* [WORK ORDER]:
Print the entries exactly as given.

------------

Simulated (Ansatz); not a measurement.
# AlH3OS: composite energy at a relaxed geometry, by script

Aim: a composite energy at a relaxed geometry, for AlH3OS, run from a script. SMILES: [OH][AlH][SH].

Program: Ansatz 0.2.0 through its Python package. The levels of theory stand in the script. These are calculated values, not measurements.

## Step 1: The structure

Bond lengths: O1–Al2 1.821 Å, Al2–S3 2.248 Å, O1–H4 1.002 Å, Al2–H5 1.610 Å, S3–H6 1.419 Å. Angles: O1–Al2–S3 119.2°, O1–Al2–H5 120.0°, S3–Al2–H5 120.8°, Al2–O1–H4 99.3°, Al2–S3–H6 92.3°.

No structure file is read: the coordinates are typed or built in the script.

------------

* [WORKED SOLUTION]:
Simulated (Ansatz); not a measurement.
# AlH3OS: composite energy at a relaxed geometry, by script

Aim: a composite energy at a relaxed geometry, for AlH3OS, run from a script. SMILES: [OH][AlH][SH].

Program: Ansatz 0.2.0 through its Python package. The levels of theory stand in the script. These are calculated values, not measurements.

## Step 1: The structure

Bond lengths: O1–Al2 1.821 Å, Al2–S3 2.248 Å, O1–H4 1.002 Å, Al2–H5 1.610 Å, S3–H6 1.419 Å. Angles: O1–Al2–S3 119.2°, O1–Al2–H5 120.0°, S3–Al2–H5 120.8°, Al2–O1–H4 99.3°, Al2–S3–H6 92.3°.

No structure file is read: the coordinates are typed or built in the script.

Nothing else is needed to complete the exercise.